→ Work instruction
Please transcribe every record below exactly as written.

+ + + + +

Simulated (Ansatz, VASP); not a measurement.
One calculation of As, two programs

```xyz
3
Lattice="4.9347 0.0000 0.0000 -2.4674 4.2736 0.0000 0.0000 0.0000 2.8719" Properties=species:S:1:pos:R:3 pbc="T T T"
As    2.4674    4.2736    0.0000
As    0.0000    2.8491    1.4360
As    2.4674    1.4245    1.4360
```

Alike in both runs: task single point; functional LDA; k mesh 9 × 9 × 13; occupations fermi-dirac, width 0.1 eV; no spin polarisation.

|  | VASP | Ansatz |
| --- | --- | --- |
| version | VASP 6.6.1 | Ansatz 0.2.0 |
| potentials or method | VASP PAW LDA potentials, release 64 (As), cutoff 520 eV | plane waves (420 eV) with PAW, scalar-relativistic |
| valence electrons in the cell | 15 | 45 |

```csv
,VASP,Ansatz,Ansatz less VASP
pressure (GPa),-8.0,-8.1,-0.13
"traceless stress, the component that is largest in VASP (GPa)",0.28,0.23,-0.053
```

+ + + + +

→ Written response
Simulated (Ansatz, VASP); not a measurement.
One calculation of As, two programs

```xyz
3
Lattice="4.9347 0.0000 0.0000 -2.4674 4.2736 0.0000 0.0000 0.0000 2.8719" Properties=species:S:1:pos:R:3 pbc="T T T"
As    2.4674    4.2736    0.0000
As    0.0000    2.8491    1.4360
As    2.4674    1.4245    1.4360
```

Alike in both runs: task single point; functional LDA; k mesh 9 × 9 × 13; occupations fermi-dirac, width 0.1 eV; no spin polarisation.

|  | VASP | Ansatz |
| --- | --- | --- |
| version | VASP 6.6.1 | Ansatz 0.2.0 |
| potentials or method | VASP PAW LDA potentials, release 64 (As), cutoff 520 eV | plane waves (420 eV) with PAW, scalar-relativistic |
| valence electrons in the cell | 15 | 45 |

```csv
,VASP,Ansatz,Ansatz less VASP
pressure (GPa),-8.0,-8.1,-0.13
"traceless stress, the component that is largest in VASP (GPa)",0.28,0.23,-0.053
```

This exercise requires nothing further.